:::::

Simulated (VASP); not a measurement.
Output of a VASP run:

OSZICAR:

:::::

§ **Brief**
Please quote the data above in full, with no line missing.

§ **Written solution**
Simulated (VASP); not a measurement.
Output of a VASP run:

OSZICAR:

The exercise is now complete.